■ **Given data**:
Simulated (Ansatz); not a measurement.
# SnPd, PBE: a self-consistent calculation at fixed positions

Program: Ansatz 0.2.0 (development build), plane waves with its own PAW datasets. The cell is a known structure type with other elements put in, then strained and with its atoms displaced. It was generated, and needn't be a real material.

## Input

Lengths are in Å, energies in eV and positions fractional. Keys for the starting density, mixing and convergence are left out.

■ **Assignment**:
Print the material in full, exactly as written.

■ **Exercise answer**:
Simulated (Ansatz); not a measurement.
# SnPd, PBE: a self-consistent calculation at fixed positions

Program: Ansatz 0.2.0 (development build), plane waves with its own PAW datasets. The cell is a known structure type with other elements put in, then strained and with its atoms displaced. It was generated, and needn't be a real material.

## Input

Lengths are in Å, energies in eV and positions fractional. Keys for the starting density, mixing and convergence are left out.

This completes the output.